# [DATA TO EXAMINE]
[Start of section]

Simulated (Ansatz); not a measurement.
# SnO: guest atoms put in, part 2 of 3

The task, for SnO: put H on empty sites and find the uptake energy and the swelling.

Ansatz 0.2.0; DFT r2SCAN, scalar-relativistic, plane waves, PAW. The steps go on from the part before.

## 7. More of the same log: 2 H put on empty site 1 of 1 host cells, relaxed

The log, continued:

[End of section]

# [WORK ORDER]
Each line from the first line of the listing through the line with "Ansatz 0.2.0; DFT" must be output exactly, both ends included, and no other line may appear.

# [PROBLEM SOLUTION]
Simulated (Ansatz); not a measurement.
# SnO: guest atoms put in, part 2 of 3

The task, for SnO: put H on empty sites and find the uptake energy and the swelling.

Ansatz 0.2.0; DFT r2SCAN, scalar-relativistic, plane waves, PAW. The steps go on from the part before.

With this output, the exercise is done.